= Work instruction =
Up to and including the line with "The cell holds", please reproduce the lines below exactly, beginning with the first.

= Provided information =
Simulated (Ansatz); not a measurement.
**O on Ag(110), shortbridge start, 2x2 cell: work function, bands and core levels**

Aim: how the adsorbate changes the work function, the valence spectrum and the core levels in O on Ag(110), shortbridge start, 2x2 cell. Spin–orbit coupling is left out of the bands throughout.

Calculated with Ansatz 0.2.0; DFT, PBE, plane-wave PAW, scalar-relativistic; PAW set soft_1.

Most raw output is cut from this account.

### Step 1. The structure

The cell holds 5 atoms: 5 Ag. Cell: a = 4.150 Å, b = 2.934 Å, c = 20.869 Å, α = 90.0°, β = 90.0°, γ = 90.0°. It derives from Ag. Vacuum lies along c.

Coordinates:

= Response =
Simulated (Ansatz); not a measurement.
**O on Ag(110), shortbridge start, 2x2 cell: work function, bands and core levels**

Aim: how the adsorbate changes the work function, the valence spectrum and the core levels in O on Ag(110), shortbridge start, 2x2 cell. Spin–orbit coupling is left out of the bands throughout.

Calculated with Ansatz 0.2.0; DFT, PBE, plane-wave PAW, scalar-relativistic; PAW set soft_1.

Most raw output is cut from this account.

### Step 1. The structure

The cell holds 5 atoms: 5 Ag. Cell: a = 4.150 Å, b = 2.934 Å, c = 20.869 Å, α = 90.0°, β = 90.0°, γ = 90.0°. It derives from Ag. Vacuum lies along c.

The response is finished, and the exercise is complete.